▸ **Extracted information**:
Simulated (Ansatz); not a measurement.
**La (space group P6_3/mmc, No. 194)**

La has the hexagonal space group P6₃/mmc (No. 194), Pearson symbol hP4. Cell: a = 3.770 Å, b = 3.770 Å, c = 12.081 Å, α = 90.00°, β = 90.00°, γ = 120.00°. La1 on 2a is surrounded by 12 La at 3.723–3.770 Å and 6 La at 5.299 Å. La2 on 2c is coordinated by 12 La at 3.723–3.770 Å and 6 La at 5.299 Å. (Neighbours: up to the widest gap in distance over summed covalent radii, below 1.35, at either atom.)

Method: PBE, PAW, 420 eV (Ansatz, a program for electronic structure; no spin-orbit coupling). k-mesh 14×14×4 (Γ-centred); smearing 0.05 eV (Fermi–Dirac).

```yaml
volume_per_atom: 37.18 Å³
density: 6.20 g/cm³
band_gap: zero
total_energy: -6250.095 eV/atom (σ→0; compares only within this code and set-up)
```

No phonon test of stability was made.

▸ **Brief**:
Above are the records. Print exactly, and only, the lines from the line with "P6_3/mmc, No. 194)**" to the line with "La has the hexagonal", both inclusive.

▸ **Problem solution**:
**La (space group P6_3/mmc, No. 194)**

La has the hexagonal space group P6₃/mmc (No. 194), Pearson symbol hP4. Cell: a = 3.770 Å, b = 3.770 Å, c = 12.081 Å, α = 90.00°, β = 90.00°, γ = 120.00°. La1 on 2a is surrounded by 12 La at 3.723–3.770 Å and 6 La at 5.299 Å. La2 on 2c is coordinated by 12 La at 3.723–3.770 Å and 6 La at 5.299 Å. (Neighbours: up to the widest gap in distance over summed covalent radii, below 1.35, at either atom.)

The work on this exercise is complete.